Action item — Restate the entries word for word, omitting nothing.

__________________________________________________

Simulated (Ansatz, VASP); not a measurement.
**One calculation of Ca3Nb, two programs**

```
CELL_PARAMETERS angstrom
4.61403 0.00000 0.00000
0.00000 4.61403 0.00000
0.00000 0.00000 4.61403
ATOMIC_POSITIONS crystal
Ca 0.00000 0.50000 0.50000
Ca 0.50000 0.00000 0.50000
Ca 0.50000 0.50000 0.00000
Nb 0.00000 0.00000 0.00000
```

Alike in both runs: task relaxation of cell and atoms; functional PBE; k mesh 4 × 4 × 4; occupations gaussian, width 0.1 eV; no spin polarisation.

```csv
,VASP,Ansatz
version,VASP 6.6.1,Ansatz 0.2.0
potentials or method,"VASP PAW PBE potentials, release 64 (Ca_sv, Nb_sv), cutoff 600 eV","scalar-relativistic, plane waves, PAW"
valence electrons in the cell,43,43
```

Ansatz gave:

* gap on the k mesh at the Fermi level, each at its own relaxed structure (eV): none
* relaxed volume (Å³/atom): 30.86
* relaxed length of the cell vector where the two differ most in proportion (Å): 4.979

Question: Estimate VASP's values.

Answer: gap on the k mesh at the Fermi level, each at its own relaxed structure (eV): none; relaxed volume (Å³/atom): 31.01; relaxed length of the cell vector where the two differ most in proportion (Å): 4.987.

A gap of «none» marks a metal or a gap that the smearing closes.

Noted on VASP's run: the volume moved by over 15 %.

__________________________________________________

Your solution —
Simulated (Ansatz, VASP); not a measurement.
**One calculation of Ca3Nb, two programs**

```
CELL_PARAMETERS angstrom
4.61403 0.00000 0.00000
0.00000 4.61403 0.00000
0.00000 0.00000 4.61403
ATOMIC_POSITIONS crystal
Ca 0.00000 0.50000 0.50000
Ca 0.50000 0.00000 0.50000
Ca 0.50000 0.50000 0.00000
Nb 0.00000 0.00000 0.00000
```

Alike in both runs: task relaxation of cell and atoms; functional PBE; k mesh 4 × 4 × 4; occupations gaussian, width 0.1 eV; no spin polarisation.

```csv
,VASP,Ansatz
version,VASP 6.6.1,Ansatz 0.2.0
potentials or method,"VASP PAW PBE potentials, release 64 (Ca_sv, Nb_sv), cutoff 600 eV","scalar-relativistic, plane waves, PAW"
valence electrons in the cell,43,43
```

Ansatz gave:

* gap on the k mesh at the Fermi level, each at its own relaxed structure (eV): none
* relaxed volume (Å³/atom): 30.86
* relaxed length of the cell vector where the two differ most in proportion (Å): 4.979

Question: Estimate VASP's values.

Answer: gap on the k mesh at the Fermi level, each at its own relaxed structure (eV): none; relaxed volume (Å³/atom): 31.01; relaxed length of the cell vector where the two differ most in proportion (Å): 4.987.

A gap of «none» marks a metal or a gap that the smearing closes.

Noted on VASP's run: the volume moved by over 15 %.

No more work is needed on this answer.